**DATA:**
§

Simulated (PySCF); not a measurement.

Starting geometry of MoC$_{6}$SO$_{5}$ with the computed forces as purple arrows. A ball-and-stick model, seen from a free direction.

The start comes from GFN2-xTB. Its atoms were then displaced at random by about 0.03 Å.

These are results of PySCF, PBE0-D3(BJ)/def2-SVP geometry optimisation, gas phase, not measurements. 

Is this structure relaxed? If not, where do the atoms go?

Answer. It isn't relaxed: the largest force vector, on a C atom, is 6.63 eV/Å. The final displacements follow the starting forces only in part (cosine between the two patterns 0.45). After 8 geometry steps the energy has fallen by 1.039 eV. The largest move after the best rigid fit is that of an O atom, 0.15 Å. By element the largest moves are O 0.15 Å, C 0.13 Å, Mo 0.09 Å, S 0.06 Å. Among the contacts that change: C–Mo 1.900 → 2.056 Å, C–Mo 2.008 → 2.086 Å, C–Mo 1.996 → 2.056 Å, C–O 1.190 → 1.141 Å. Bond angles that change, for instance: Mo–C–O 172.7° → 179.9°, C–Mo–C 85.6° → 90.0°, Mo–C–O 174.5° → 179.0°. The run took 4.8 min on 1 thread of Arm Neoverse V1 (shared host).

§

**ACTION ITEM:**
Copy each line of the data above without altering a single character.

**RESULT:**
Simulated (PySCF); not a measurement.

Starting geometry of MoC$_{6}$SO$_{5}$ with the computed forces as purple arrows. A ball-and-stick model, seen from a free direction.

The start comes from GFN2-xTB. Its atoms were then displaced at random by about 0.03 Å.

These are results of PySCF, PBE0-D3(BJ)/def2-SVP geometry optimisation, gas phase, not measurements. 

Is this structure relaxed? If not, where do the atoms go?

Answer. It isn't relaxed: the largest force vector, on a C atom, is 6.63 eV/Å. The final displacements follow the starting forces only in part (cosine between the two patterns 0.45). After 8 geometry steps the energy has fallen by 1.039 eV. The largest move after the best rigid fit is that of an O atom, 0.15 Å. By element the largest moves are O 0.15 Å, C 0.13 Å, Mo 0.09 Å, S 0.06 Å. Among the contacts that change: C–Mo 1.900 → 2.056 Å, C–Mo 2.008 → 2.086 Å, C–Mo 1.996 → 2.056 Å, C–O 1.190 → 1.141 Å. Bond angles that change, for instance: Mo–C–O 172.7° → 179.9°, C–Mo–C 85.6° → 90.0°, Mo–C–O 174.5° → 179.0°. The run took 4.8 min on 1 thread of Arm Neoverse V1 (shared host).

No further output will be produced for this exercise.